§ **ACTIVITY**
Through the line that contains "Single-point calculation of GaN", return the data below exactly, starting at its first line; leave the rest out.

§ **DATA SUPPLIED**
╭──
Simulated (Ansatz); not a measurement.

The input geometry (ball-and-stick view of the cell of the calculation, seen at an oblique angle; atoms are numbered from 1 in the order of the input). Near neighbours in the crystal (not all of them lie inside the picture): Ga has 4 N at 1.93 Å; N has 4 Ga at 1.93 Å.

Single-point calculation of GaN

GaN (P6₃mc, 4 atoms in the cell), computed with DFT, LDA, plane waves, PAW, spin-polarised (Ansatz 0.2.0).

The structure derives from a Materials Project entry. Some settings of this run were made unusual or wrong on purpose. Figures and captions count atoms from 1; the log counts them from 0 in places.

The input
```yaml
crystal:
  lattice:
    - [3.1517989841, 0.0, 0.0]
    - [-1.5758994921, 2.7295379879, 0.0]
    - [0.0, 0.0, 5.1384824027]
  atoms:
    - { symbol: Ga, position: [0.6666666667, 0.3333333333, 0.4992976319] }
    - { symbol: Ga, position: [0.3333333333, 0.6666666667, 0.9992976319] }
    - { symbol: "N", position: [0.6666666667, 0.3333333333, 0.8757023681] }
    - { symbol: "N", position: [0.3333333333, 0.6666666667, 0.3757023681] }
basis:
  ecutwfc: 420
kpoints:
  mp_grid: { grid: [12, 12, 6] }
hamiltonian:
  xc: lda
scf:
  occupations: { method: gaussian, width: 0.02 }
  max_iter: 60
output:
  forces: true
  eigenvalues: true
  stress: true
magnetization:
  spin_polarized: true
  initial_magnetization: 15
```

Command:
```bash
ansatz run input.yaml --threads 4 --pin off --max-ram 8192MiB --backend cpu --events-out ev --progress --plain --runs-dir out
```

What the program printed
╰──

§ **WRITTEN REPLY**
Simulated (Ansatz); not a measurement.

The input geometry (ball-and-stick view of the cell of the calculation, seen at an oblique angle; atoms are numbered from 1 in the order of the input). Near neighbours in the crystal (not all of them lie inside the picture): Ga has 4 N at 1.93 Å; N has 4 Ga at 1.93 Å.

Single-point calculation of GaN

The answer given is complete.